## REQUIRED ACTION
When the line containing "# Electron bands of HfPbO₃" is found in the data below, copy it and each line after it through the line containing "HfPbO₃ (space group", exactly and with no others.

──────── ENTRIES SHOWN ────────
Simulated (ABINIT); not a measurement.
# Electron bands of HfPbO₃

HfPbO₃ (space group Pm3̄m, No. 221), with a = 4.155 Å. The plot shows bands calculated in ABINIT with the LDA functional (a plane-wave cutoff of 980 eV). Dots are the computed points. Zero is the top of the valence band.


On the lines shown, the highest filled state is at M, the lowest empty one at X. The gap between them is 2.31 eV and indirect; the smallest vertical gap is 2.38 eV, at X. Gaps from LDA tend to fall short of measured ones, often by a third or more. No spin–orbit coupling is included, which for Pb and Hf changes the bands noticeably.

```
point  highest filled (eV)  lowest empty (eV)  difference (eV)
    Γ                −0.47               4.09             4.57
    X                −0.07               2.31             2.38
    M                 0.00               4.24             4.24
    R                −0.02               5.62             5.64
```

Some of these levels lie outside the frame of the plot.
────────

## EXERCISE RESULT
# Electron bands of HfPbO₃

HfPbO₃ (space group Pm3̄m, No. 221), with a = 4.155 Å. The plot shows bands calculated in ABINIT with the LDA functional (a plane-wave cutoff of 980 eV). Dots are the computed points. Zero is the top of the valence band.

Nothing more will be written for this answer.